MATERIAL SHOWN:
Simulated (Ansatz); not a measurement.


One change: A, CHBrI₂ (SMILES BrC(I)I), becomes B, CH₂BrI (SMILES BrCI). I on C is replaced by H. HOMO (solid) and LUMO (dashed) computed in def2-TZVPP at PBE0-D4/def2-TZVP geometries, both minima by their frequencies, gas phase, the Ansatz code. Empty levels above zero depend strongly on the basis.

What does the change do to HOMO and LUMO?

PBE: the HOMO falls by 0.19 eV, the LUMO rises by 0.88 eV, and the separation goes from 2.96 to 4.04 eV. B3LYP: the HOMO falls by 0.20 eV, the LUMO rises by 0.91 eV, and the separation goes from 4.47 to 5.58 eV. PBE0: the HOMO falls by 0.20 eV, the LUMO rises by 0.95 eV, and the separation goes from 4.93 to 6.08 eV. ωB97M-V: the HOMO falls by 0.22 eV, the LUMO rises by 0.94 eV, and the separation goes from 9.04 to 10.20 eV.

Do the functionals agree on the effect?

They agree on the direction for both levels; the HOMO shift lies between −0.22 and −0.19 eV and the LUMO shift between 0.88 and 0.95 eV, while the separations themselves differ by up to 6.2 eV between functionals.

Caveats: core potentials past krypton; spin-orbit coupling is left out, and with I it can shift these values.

WORK REQUEST: One stretch of the lines above is wanted, from the line that contains "One change: A, CHBrI₂" through the line that contains "What does the change do to HOMO and LUMO?". Output it exactly.

EXPECTED ANSWER:
One change: A, CHBrI₂ (SMILES BrC(I)I), becomes B, CH₂BrI (SMILES BrCI). I on C is replaced by H. HOMO (solid) and LUMO (dashed) computed in def2-TZVPP at PBE0-D4/def2-TZVP geometries, both minima by their frequencies, gas phase, the Ansatz code. Empty levels above zero depend strongly on the basis.

What does the change do to HOMO and LUMO?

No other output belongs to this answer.